● **WORK INSTRUCTION**: An exact copy of all the data below is required.

● **RECORDED INFORMATION**:
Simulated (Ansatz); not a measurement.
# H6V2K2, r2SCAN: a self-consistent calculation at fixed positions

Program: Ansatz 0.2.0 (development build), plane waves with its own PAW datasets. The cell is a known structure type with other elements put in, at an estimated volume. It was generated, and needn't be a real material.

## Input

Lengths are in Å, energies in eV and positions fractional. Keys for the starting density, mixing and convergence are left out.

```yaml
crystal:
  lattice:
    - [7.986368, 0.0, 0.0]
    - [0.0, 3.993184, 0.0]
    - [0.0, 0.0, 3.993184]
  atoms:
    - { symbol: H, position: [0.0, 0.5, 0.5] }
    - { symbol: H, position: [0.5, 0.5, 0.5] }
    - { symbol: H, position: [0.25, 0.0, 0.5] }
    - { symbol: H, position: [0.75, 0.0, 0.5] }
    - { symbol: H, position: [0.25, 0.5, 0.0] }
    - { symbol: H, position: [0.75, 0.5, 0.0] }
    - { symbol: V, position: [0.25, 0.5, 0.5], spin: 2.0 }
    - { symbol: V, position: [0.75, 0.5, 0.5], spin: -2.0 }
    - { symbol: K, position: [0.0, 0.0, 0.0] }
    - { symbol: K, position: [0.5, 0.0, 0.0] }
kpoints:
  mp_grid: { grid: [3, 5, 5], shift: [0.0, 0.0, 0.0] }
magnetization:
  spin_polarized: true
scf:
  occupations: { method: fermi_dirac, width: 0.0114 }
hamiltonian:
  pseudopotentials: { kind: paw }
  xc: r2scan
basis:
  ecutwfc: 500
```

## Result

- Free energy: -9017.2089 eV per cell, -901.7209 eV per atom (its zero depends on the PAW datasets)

● **WORKED SOLUTION**:
Simulated (Ansatz); not a measurement.
# H6V2K2, r2SCAN: a self-consistent calculation at fixed positions

Program: Ansatz 0.2.0 (development build), plane waves with its own PAW datasets. The cell is a known structure type with other elements put in, at an estimated volume. It was generated, and needn't be a real material.

## Input

Lengths are in Å, energies in eV and positions fractional. Keys for the starting density, mixing and convergence are left out.

```yaml
crystal:
  lattice:
    - [7.986368, 0.0, 0.0]
    - [0.0, 3.993184, 0.0]
    - [0.0, 0.0, 3.993184]
  atoms:
    - { symbol: H, position: [0.0, 0.5, 0.5] }
    - { symbol: H, position: [0.5, 0.5, 0.5] }
    - { symbol: H, position: [0.25, 0.0, 0.5] }
    - { symbol: H, position: [0.75, 0.0, 0.5] }
    - { symbol: H, position: [0.25, 0.5, 0.0] }
    - { symbol: H, position: [0.75, 0.5, 0.0] }
    - { symbol: V, position: [0.25, 0.5, 0.5], spin: 2.0 }
    - { symbol: V, position: [0.75, 0.5, 0.5], spin: -2.0 }
    - { symbol: K, position: [0.0, 0.0, 0.0] }
    - { symbol: K, position: [0.5, 0.0, 0.0] }
kpoints:
  mp_grid: { grid: [3, 5, 5], shift: [0.0, 0.0, 0.0] }
magnetization:
  spin_polarized: true
scf:
  occupations: { method: fermi_dirac, width: 0.0114 }
hamiltonian:
  pseudopotentials: { kind: paw }
  xc: r2scan
basis:
  ecutwfc: 500
```

## Result

- Free energy: -9017.2089 eV per cell, -901.7209 eV per atom (its zero depends on the PAW datasets)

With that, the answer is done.